▸ WORK REQUEST
What the task needs is every record repeated exactly, nothing more.

#### DATA LISTING ####

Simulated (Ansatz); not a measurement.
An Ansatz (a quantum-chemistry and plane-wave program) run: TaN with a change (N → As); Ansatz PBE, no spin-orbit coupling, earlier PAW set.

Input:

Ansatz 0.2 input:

####

▸ YOUR SOLUTION
Simulated (Ansatz); not a measurement.
An Ansatz (a quantum-chemistry and plane-wave program) run: TaN with a change (N → As); Ansatz PBE, no spin-orbit coupling, earlier PAW set.

Input:

Ansatz 0.2 input:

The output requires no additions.